### [DATASET CONTENT]
╔══

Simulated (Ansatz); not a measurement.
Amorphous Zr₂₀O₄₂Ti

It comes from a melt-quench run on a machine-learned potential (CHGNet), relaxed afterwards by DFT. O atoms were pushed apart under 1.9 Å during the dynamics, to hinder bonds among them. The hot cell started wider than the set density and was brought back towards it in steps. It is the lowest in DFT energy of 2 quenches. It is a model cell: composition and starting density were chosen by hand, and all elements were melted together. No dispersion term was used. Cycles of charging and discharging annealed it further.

╚══

### [ACTION ITEM]
Could you retype every record above exactly as written?

### [TASK RESULT]
Simulated (Ansatz); not a measurement.
Amorphous Zr₂₀O₄₂Ti

It comes from a melt-quench run on a machine-learned potential (CHGNet), relaxed afterwards by DFT. O atoms were pushed apart under 1.9 Å during the dynamics, to hinder bonds among them. The hot cell started wider than the set density and was brought back towards it in steps. It is the lowest in DFT energy of 2 quenches. It is a model cell: composition and starting density were chosen by hand, and all elements were melted together. No dispersion term was used. Cycles of charging and discharging annealed it further.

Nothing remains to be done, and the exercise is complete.